== WORK INSTRUCTION ==
Having read the listing below, repeat it exactly.

== DATASET EXTRACT ==
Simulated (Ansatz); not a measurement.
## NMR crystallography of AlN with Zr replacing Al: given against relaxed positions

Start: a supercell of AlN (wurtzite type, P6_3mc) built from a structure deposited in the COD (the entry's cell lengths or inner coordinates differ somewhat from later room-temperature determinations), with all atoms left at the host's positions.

== EXERCISE RESPONSE ==
Simulated (Ansatz); not a measurement.
## NMR crystallography of AlN with Zr replacing Al: given against relaxed positions

Start: a supercell of AlN (wurtzite type, P6_3mc) built from a structure deposited in the COD (the entry's cell lengths or inner coordinates differ somewhat from later room-temperature determinations), with all atoms left at the host's positions.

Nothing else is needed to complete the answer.